------------------------

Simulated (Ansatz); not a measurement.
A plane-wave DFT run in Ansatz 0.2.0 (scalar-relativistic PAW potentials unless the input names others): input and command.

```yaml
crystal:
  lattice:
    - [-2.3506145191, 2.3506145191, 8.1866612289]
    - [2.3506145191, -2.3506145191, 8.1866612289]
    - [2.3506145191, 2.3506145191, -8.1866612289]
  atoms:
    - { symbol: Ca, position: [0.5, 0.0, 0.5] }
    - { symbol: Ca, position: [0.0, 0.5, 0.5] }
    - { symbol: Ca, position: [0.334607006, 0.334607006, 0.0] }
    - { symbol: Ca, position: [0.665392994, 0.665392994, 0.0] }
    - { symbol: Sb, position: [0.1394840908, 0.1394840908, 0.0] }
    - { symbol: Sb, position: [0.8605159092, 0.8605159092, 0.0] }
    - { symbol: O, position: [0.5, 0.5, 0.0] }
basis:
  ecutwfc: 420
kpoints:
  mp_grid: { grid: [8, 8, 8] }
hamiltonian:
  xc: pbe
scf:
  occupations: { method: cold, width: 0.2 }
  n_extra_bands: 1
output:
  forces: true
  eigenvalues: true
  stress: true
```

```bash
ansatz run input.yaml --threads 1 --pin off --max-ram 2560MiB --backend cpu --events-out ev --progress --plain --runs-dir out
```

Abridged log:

------------------------

Action item: Extract each record, keeping it identical to the original.

Exercise response:
Simulated (Ansatz); not a measurement.
A plane-wave DFT run in Ansatz 0.2.0 (scalar-relativistic PAW potentials unless the input names others): input and command.

```yaml
crystal:
  lattice:
    - [-2.3506145191, 2.3506145191, 8.1866612289]
    - [2.3506145191, -2.3506145191, 8.1866612289]
    - [2.3506145191, 2.3506145191, -8.1866612289]
  atoms:
    - { symbol: Ca, position: [0.5, 0.0, 0.5] }
    - { symbol: Ca, position: [0.0, 0.5, 0.5] }
    - { symbol: Ca, position: [0.334607006, 0.334607006, 0.0] }
    - { symbol: Ca, position: [0.665392994, 0.665392994, 0.0] }
    - { symbol: Sb, position: [0.1394840908, 0.1394840908, 0.0] }
    - { symbol: Sb, position: [0.8605159092, 0.8605159092, 0.0] }
    - { symbol: O, position: [0.5, 0.5, 0.0] }
basis:
  ecutwfc: 420
kpoints:
  mp_grid: { grid: [8, 8, 8] }
hamiltonian:
  xc: pbe
scf:
  occupations: { method: cold, width: 0.2 }
  n_extra_bands: 1
output:
  forces: true
  eigenvalues: true
  stress: true
```

```bash
ansatz run input.yaml --threads 1 --pin off --max-ram 2560MiB --backend cpu --events-out ev --progress --plain --runs-dir out
```

Abridged log:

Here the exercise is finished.